- **WORK REQUEST**
The answer must be the full listing, written out exactly.

┄┄┄┄┄┄┄┄┄┄
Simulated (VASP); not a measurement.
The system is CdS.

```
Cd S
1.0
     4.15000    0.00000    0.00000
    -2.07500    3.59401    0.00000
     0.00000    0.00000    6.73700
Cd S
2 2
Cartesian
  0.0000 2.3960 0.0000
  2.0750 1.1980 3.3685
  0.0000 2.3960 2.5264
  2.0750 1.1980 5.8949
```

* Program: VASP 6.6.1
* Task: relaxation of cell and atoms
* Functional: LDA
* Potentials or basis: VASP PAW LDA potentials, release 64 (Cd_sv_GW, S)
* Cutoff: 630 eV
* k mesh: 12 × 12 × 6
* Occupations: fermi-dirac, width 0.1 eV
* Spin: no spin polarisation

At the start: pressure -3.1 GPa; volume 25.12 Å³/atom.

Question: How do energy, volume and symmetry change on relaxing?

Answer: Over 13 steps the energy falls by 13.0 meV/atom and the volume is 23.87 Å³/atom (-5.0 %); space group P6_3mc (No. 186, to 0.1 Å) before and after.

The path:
┄┄┄┄┄┄┄┄┄┄

- **WRITTEN ANSWER**
Simulated (VASP); not a measurement.
The system is CdS.

```
Cd S
1.0
     4.15000    0.00000    0.00000
    -2.07500    3.59401    0.00000
     0.00000    0.00000    6.73700
Cd S
2 2
Cartesian
  0.0000 2.3960 0.0000
  2.0750 1.1980 3.3685
  0.0000 2.3960 2.5264
  2.0750 1.1980 5.8949
```

* Program: VASP 6.6.1
* Task: relaxation of cell and atoms
* Functional: LDA
* Potentials or basis: VASP PAW LDA potentials, release 64 (Cd_sv_GW, S)
* Cutoff: 630 eV
* k mesh: 12 × 12 × 6
* Occupations: fermi-dirac, width 0.1 eV
* Spin: no spin polarisation

At the start: pressure -3.1 GPa; volume 25.12 Å³/atom.

Question: How do energy, volume and symmetry change on relaxing?

Answer: Over 13 steps the energy falls by 13.0 meV/atom and the volume is 23.87 Å³/atom (-5.0 %); space group P6_3mc (No. 186, to 0.1 Å) before and after.

The path:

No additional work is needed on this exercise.